### Work task
When you reach the listing, restate it word for word, leaving nothing out.

::::::::::

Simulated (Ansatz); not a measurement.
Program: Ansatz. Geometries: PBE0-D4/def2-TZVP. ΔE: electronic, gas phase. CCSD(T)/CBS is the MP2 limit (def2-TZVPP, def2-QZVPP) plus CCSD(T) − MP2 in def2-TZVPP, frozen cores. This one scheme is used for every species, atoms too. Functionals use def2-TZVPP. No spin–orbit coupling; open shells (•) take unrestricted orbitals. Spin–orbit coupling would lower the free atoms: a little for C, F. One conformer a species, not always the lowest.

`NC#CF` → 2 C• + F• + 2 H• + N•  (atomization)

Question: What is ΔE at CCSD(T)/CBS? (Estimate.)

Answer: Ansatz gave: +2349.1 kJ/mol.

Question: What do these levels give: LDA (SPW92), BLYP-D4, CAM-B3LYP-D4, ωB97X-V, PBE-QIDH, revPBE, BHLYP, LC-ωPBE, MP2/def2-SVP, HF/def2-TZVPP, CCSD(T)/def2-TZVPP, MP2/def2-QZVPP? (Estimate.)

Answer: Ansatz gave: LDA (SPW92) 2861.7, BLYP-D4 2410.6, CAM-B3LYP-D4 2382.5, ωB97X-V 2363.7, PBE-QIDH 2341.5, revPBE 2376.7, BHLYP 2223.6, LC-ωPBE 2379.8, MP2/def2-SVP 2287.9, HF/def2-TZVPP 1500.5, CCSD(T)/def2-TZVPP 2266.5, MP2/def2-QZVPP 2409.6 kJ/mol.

::::::::::

### Solution
Simulated (Ansatz); not a measurement.
Program: Ansatz. Geometries: PBE0-D4/def2-TZVP. ΔE: electronic, gas phase. CCSD(T)/CBS is the MP2 limit (def2-TZVPP, def2-QZVPP) plus CCSD(T) − MP2 in def2-TZVPP, frozen cores. This one scheme is used for every species, atoms too. Functionals use def2-TZVPP. No spin–orbit coupling; open shells (•) take unrestricted orbitals. Spin–orbit coupling would lower the free atoms: a little for C, F. One conformer a species, not always the lowest.

`NC#CF` → 2 C• + F• + 2 H• + N•  (atomization)

Question: What is ΔE at CCSD(T)/CBS? (Estimate.)

Answer: Ansatz gave: +2349.1 kJ/mol.

Question: What do these levels give: LDA (SPW92), BLYP-D4, CAM-B3LYP-D4, ωB97X-V, PBE-QIDH, revPBE, BHLYP, LC-ωPBE, MP2/def2-SVP, HF/def2-TZVPP, CCSD(T)/def2-TZVPP, MP2/def2-QZVPP? (Estimate.)

Answer: Ansatz gave: LDA (SPW92) 2861.7, BLYP-D4 2410.6, CAM-B3LYP-D4 2382.5, ωB97X-V 2363.7, PBE-QIDH 2341.5, revPBE 2376.7, BHLYP 2223.6, LC-ωPBE 2379.8, MP2/def2-SVP 2287.9, HF/def2-TZVPP 1500.5, CCSD(T)/def2-TZVPP 2266.5, MP2/def2-QZVPP 2409.6 kJ/mol.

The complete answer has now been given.